[Supplied data — start]

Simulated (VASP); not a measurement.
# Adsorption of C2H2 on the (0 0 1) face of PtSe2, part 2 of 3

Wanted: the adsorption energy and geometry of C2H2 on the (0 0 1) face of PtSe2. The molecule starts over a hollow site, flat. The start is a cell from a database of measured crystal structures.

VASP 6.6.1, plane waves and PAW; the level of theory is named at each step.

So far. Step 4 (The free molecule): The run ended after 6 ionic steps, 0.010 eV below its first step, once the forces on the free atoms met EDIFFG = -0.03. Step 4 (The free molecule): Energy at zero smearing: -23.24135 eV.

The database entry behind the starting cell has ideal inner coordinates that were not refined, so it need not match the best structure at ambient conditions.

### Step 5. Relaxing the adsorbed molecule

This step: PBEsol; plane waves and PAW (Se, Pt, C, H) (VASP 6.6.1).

[Supplied data — finish]

Work item:
Transcribe the records above exactly, from the opening line down to and including the line with "### Step 5. Relaxing the adsorbed molecule".

Response area:
Simulated (VASP); not a measurement.
# Adsorption of C2H2 on the (0 0 1) face of PtSe2, part 2 of 3

Wanted: the adsorption energy and geometry of C2H2 on the (0 0 1) face of PtSe2. The molecule starts over a hollow site, flat. The start is a cell from a database of measured crystal structures.

VASP 6.6.1, plane waves and PAW; the level of theory is named at each step.

So far. Step 4 (The free molecule): The run ended after 6 ionic steps, 0.010 eV below its first step, once the forces on the free atoms met EDIFFG = -0.03. Step 4 (The free molecule): Energy at zero smearing: -23.24135 eV.

The database entry behind the starting cell has ideal inner coordinates that were not refined, so it need not match the best structure at ambient conditions.

### Step 5. Relaxing the adsorbed molecule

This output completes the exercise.